> [BRIEF]:
The whole listing below should be output again, word for word.

> [DATA EXTRACTS]:
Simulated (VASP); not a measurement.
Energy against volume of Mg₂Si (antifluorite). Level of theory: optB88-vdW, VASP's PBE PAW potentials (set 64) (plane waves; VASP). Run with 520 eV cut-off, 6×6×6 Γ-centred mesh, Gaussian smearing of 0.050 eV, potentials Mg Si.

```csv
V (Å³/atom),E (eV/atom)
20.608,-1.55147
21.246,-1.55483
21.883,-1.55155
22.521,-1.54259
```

> [TASK RESPONSE]:
Simulated (VASP); not a measurement.
Energy against volume of Mg₂Si (antifluorite). Level of theory: optB88-vdW, VASP's PBE PAW potentials (set 64) (plane waves; VASP). Run with 520 eV cut-off, 6×6×6 Γ-centred mesh, Gaussian smearing of 0.050 eV, potentials Mg Si.

```csv
V (Å³/atom),E (eV/atom)
20.608,-1.55147
21.246,-1.55483
21.883,-1.55155
22.521,-1.54259
```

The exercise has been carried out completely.